▶ [DATASET EXTRACT]:
****************************************

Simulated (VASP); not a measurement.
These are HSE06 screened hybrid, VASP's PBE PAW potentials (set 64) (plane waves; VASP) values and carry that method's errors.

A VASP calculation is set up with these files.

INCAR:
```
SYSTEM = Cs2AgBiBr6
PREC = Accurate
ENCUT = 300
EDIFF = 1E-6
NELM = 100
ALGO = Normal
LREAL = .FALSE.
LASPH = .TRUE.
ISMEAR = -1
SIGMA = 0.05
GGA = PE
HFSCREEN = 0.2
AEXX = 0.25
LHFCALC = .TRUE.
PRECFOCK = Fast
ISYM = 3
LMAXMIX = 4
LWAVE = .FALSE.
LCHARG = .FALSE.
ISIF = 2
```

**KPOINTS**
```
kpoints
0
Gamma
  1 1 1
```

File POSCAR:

****************************************

▶ [BRIEF]:
Copy out the material in full, exactly as it reads.

▶ [EXERCISE SOLUTION]:
Simulated (VASP); not a measurement.
These are HSE06 screened hybrid, VASP's PBE PAW potentials (set 64) (plane waves; VASP) values and carry that method's errors.

A VASP calculation is set up with these files.

INCAR:
```
SYSTEM = Cs2AgBiBr6
PREC = Accurate
ENCUT = 300
EDIFF = 1E-6
NELM = 100
ALGO = Normal
LREAL = .FALSE.
LASPH = .TRUE.
ISMEAR = -1
SIGMA = 0.05
GGA = PE
HFSCREEN = 0.2
AEXX = 0.25
LHFCALC = .TRUE.
PRECFOCK = Fast
ISYM = 3
LMAXMIX = 4
LWAVE = .FALSE.
LCHARG = .FALSE.
ISIF = 2
```

**KPOINTS**
```
kpoints
0
Gamma
  1 1 1
```

File POSCAR:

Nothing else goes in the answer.